§ **Work instruction**
Extract each line of the data below exactly as written.

Data for review START
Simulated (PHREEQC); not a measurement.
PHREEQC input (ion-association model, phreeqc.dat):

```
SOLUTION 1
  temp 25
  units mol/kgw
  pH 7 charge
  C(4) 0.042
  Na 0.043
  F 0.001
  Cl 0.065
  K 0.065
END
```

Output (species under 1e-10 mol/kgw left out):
Data for review END

§ **Answer box**
Simulated (PHREEQC); not a measurement.
PHREEQC input (ion-association model, phreeqc.dat):

```
SOLUTION 1
  temp 25
  units mol/kgw
  pH 7 charge
  C(4) 0.042
  Na 0.043
  F 0.001
  Cl 0.065
  K 0.065
END
```

Output (species under 1e-10 mol/kgw left out):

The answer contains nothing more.